··········

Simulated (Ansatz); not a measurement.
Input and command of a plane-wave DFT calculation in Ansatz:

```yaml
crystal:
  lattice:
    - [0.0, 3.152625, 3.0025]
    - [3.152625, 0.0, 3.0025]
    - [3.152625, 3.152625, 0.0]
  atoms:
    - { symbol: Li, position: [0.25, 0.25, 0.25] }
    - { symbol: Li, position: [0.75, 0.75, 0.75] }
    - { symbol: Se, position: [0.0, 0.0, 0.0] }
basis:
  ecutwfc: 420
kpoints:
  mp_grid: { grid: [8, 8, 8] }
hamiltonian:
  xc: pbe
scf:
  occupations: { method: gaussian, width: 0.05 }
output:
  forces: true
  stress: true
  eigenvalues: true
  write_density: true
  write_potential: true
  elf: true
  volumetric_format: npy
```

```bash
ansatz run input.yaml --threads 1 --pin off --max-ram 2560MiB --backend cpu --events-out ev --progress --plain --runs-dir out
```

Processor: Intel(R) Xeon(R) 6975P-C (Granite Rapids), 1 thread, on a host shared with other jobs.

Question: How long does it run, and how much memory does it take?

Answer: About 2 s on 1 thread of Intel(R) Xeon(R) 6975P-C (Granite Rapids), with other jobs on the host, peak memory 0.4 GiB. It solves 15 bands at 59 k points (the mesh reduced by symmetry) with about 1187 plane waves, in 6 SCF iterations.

··········

> [ASSIGNMENT] Beginning of the records through the line with "Question: How long": return that span exactly and stop there.

> [TASK OUTPUT]
Simulated (Ansatz); not a measurement.
Input and command of a plane-wave DFT calculation in Ansatz:

```yaml
crystal:
  lattice:
    - [0.0, 3.152625, 3.0025]
    - [3.152625, 0.0, 3.0025]
    - [3.152625, 3.152625, 0.0]
  atoms:
    - { symbol: Li, position: [0.25, 0.25, 0.25] }
    - { symbol: Li, position: [0.75, 0.75, 0.75] }
    - { symbol: Se, position: [0.0, 0.0, 0.0] }
basis:
  ecutwfc: 420
kpoints:
  mp_grid: { grid: [8, 8, 8] }
hamiltonian:
  xc: pbe
scf:
  occupations: { method: gaussian, width: 0.05 }
output:
  forces: true
  stress: true
  eigenvalues: true
  write_density: true
  write_potential: true
  elf: true
  volumetric_format: npy
```

```bash
ansatz run input.yaml --threads 1 --pin off --max-ram 2560MiB --backend cpu --events-out ev --progress --plain --runs-dir out
```

Processor: Intel(R) Xeon(R) 6975P-C (Granite Rapids), 1 thread, on a host shared with other jobs.

Question: How long does it run, and how much memory does it take?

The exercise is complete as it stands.